For the records below, print the lines from the line with "- Free energy: -15069.3920" through the line with "- Spin: not polarised" exactly as written; include both end lines and exclude the rest.

INPUT DATA:

-=-=-

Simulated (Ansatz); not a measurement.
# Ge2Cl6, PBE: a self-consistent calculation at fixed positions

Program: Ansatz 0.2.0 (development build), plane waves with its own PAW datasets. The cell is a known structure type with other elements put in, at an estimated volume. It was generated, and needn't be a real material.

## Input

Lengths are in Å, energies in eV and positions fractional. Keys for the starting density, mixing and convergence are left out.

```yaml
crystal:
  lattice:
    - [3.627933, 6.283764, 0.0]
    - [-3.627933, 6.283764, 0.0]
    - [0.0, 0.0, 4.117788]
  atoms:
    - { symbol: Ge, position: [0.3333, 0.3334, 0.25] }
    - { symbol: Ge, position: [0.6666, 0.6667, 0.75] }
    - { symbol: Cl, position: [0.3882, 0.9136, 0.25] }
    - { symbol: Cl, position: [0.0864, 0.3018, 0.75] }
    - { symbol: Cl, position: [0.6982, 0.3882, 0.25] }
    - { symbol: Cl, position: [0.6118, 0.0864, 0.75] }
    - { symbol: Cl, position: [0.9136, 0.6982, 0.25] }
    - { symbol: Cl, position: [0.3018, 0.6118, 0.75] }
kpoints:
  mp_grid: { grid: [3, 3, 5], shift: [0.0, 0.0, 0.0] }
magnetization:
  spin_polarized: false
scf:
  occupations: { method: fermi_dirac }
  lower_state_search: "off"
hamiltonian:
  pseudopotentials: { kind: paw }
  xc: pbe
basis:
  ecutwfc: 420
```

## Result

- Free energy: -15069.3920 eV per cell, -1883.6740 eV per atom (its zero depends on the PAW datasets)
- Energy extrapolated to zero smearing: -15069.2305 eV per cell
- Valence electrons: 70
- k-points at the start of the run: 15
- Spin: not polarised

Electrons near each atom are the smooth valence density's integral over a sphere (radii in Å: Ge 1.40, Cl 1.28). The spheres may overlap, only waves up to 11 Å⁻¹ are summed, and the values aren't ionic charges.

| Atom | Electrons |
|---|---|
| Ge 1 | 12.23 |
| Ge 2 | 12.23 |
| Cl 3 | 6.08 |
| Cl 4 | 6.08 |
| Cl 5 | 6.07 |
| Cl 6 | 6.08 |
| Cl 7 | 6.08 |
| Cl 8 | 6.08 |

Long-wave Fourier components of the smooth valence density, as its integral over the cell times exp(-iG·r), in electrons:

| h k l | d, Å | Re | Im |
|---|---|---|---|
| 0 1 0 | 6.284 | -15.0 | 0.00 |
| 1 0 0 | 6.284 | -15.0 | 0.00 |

-=-=-

TASK RESULT:
- Free energy: -15069.3920 eV per cell, -1883.6740 eV per atom (its zero depends on the PAW datasets)
- Energy extrapolated to zero smearing: -15069.2305 eV per cell
- Valence electrons: 70
- k-points at the start of the run: 15
- Spin: not polarised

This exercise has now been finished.